# WORK INSTRUCTION
Below is a set of records; print all of them exactly as written.

# DATASET EXTRACT
# # #
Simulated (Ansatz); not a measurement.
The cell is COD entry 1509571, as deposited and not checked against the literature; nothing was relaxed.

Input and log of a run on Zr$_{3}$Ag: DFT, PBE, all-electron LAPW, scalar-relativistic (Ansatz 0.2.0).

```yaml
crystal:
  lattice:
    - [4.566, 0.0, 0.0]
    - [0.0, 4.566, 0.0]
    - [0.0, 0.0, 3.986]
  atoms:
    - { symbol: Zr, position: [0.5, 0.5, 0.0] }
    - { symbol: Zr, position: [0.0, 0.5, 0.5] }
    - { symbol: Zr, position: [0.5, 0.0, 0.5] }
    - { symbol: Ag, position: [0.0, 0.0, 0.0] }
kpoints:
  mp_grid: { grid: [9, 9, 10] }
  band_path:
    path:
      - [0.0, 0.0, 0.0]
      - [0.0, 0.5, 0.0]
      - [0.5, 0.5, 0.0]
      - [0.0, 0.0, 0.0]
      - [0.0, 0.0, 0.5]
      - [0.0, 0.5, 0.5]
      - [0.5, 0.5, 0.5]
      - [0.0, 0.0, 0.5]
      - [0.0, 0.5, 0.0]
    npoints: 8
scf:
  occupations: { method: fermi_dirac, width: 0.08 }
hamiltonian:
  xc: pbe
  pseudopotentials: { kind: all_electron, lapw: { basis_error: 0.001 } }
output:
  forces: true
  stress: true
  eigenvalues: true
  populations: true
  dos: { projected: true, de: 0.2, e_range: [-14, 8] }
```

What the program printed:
# # #

# REPLY
Simulated (Ansatz); not a measurement.
The cell is COD entry 1509571, as deposited and not checked against the literature; nothing was relaxed.

Input and log of a run on Zr$_{3}$Ag: DFT, PBE, all-electron LAPW, scalar-relativistic (Ansatz 0.2.0).

```yaml
crystal:
  lattice:
    - [4.566, 0.0, 0.0]
    - [0.0, 4.566, 0.0]
    - [0.0, 0.0, 3.986]
  atoms:
    - { symbol: Zr, position: [0.5, 0.5, 0.0] }
    - { symbol: Zr, position: [0.0, 0.5, 0.5] }
    - { symbol: Zr, position: [0.5, 0.0, 0.5] }
    - { symbol: Ag, position: [0.0, 0.0, 0.0] }
kpoints:
  mp_grid: { grid: [9, 9, 10] }
  band_path:
    path:
      - [0.0, 0.0, 0.0]
      - [0.0, 0.5, 0.0]
      - [0.5, 0.5, 0.0]
      - [0.0, 0.0, 0.0]
      - [0.0, 0.0, 0.5]
      - [0.0, 0.5, 0.5]
      - [0.5, 0.5, 0.5]
      - [0.0, 0.0, 0.5]
      - [0.0, 0.5, 0.0]
    npoints: 8
scf:
  occupations: { method: fermi_dirac, width: 0.08 }
hamiltonian:
  xc: pbe
  pseudopotentials: { kind: all_electron, lapw: { basis_error: 0.001 } }
output:
  forces: true
  stress: true
  eigenvalues: true
  populations: true
  dos: { projected: true, de: 0.2, e_range: [-14, 8] }
```

What the program printed:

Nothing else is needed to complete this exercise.